┏━━
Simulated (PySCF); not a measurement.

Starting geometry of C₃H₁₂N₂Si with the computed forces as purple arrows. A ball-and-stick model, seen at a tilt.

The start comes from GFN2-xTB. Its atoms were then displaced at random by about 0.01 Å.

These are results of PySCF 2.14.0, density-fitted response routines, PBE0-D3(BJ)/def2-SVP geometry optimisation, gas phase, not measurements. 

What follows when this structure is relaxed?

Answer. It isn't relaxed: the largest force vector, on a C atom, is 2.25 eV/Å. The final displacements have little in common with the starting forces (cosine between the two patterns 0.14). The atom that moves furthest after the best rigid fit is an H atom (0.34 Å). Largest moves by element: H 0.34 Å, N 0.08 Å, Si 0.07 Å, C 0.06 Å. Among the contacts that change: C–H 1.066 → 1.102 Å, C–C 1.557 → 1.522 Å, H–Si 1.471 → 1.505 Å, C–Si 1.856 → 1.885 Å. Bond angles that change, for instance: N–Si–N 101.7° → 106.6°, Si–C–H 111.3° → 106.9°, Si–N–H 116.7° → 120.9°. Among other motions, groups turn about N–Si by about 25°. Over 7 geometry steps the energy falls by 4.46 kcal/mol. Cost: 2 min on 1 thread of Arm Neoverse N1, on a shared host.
┗━━

> **Action item**
Repeat, exactly and only, the lines from the beginning of the material through the line that contains "The start comes".

> **Task output**
Simulated (PySCF); not a measurement.

Starting geometry of C₃H₁₂N₂Si with the computed forces as purple arrows. A ball-and-stick model, seen at a tilt.

The start comes from GFN2-xTB. Its atoms were then displaced at random by about 0.01 Å.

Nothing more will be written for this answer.